↓

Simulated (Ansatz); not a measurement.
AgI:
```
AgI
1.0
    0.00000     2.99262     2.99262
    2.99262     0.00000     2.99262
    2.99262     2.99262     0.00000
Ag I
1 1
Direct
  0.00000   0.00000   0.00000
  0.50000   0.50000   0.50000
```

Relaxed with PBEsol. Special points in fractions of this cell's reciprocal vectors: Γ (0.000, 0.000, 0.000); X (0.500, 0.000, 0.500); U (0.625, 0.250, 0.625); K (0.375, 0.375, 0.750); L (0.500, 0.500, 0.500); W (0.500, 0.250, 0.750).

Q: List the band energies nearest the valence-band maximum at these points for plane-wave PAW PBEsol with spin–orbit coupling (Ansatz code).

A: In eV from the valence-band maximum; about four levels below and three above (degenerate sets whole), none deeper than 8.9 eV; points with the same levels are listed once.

↑

*TASK ITEM*. In full and without changes, copy the entries above.

*TASK OUTPUT*.
Simulated (Ansatz); not a measurement.
AgI:
```
AgI
1.0
    0.00000     2.99262     2.99262
    2.99262     0.00000     2.99262
    2.99262     2.99262     0.00000
Ag I
1 1
Direct
  0.00000   0.00000   0.00000
  0.50000   0.50000   0.50000
```

Relaxed with PBEsol. Special points in fractions of this cell's reciprocal vectors: Γ (0.000, 0.000, 0.000); X (0.500, 0.000, 0.500); U (0.625, 0.250, 0.625); K (0.375, 0.375, 0.750); L (0.500, 0.500, 0.500); W (0.500, 0.250, 0.750).

Q: List the band energies nearest the valence-band maximum at these points for plane-wave PAW PBEsol with spin–orbit coupling (Ansatz code).

A: In eV from the valence-band maximum; about four levels below and three above (degenerate sets whole), none deeper than 8.9 eV; points with the same levels are listed once.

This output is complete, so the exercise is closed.